ACTIVITY
All the entries, exactly as they read, must be written out again.

BEGIN DATA TO EXAMINE

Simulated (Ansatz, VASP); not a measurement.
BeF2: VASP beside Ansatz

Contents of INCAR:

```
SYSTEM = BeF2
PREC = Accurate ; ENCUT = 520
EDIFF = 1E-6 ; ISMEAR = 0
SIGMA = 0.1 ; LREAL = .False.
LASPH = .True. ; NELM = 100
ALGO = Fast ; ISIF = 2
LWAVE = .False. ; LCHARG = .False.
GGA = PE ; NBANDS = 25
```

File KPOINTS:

END DATA TO EXAMINE

EXERCISE OUTPUT
Simulated (Ansatz, VASP); not a measurement.
BeF2: VASP beside Ansatz

Contents of INCAR:

```
SYSTEM = BeF2
PREC = Accurate ; ENCUT = 520
EDIFF = 1E-6 ; ISMEAR = 0
SIGMA = 0.1 ; LREAL = .False.
LASPH = .True. ; NELM = 100
ALGO = Fast ; ISIF = 2
LWAVE = .False. ; LCHARG = .False.
GGA = PE ; NBANDS = 25
```

File KPOINTS:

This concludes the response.